Work request:
Repeat the entries that follow from start to finish, keeping every character.

⁂
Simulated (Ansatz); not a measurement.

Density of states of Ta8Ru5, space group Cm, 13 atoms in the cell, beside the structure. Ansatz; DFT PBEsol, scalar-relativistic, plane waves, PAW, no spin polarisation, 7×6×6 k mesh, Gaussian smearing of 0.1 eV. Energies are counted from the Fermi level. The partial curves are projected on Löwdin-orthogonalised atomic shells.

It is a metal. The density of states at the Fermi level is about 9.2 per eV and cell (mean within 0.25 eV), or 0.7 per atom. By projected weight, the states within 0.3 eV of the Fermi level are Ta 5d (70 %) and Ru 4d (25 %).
⁂

Expected answer:
Simulated (Ansatz); not a measurement.

Density of states of Ta8Ru5, space group Cm, 13 atoms in the cell, beside the structure. Ansatz; DFT PBEsol, scalar-relativistic, plane waves, PAW, no spin polarisation, 7×6×6 k mesh, Gaussian smearing of 0.1 eV. Energies are counted from the Fermi level. The partial curves are projected on Löwdin-orthogonalised atomic shells.

It is a metal. The density of states at the Fermi level is about 9.2 per eV and cell (mean within 0.25 eV), or 0.7 per atom. By projected weight, the states within 0.3 eV of the Fermi level are Ta 5d (70 %) and Ru 4d (25 %).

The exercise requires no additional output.